- **ACTION ITEM**: Print the data once more, exactly as supplied.

↓
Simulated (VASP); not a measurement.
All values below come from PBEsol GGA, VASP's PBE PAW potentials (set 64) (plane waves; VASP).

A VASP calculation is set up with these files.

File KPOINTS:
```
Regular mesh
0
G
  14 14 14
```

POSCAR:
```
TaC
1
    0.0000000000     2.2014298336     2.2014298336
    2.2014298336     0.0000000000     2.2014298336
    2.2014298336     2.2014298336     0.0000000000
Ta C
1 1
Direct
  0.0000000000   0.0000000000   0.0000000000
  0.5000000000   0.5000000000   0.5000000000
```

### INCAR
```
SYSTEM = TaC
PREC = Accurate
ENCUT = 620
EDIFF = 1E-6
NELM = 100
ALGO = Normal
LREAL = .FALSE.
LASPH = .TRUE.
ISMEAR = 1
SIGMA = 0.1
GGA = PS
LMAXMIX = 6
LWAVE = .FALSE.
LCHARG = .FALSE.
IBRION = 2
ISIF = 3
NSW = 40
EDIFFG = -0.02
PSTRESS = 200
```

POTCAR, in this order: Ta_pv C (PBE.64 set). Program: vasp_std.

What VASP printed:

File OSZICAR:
↑

- **REPLY**:
Simulated (VASP); not a measurement.
All values below come from PBEsol GGA, VASP's PBE PAW potentials (set 64) (plane waves; VASP).

A VASP calculation is set up with these files.

File KPOINTS:
```
Regular mesh
0
G
  14 14 14
```

POSCAR:
```
TaC
1
    0.0000000000     2.2014298336     2.2014298336
    2.2014298336     0.0000000000     2.2014298336
    2.2014298336     2.2014298336     0.0000000000
Ta C
1 1
Direct
  0.0000000000   0.0000000000   0.0000000000
  0.5000000000   0.5000000000   0.5000000000
```

### INCAR
```
SYSTEM = TaC
PREC = Accurate
ENCUT = 620
EDIFF = 1E-6
NELM = 100
ALGO = Normal
LREAL = .FALSE.
LASPH = .TRUE.
ISMEAR = 1
SIGMA = 0.1
GGA = PS
LMAXMIX = 6
LWAVE = .FALSE.
LCHARG = .FALSE.
IBRION = 2
ISIF = 3
NSW = 40
EDIFFG = -0.02
PSTRESS = 200
```

POTCAR, in this order: Ta_pv C (PBE.64 set). Program: vasp_std.

What VASP printed:

File OSZICAR:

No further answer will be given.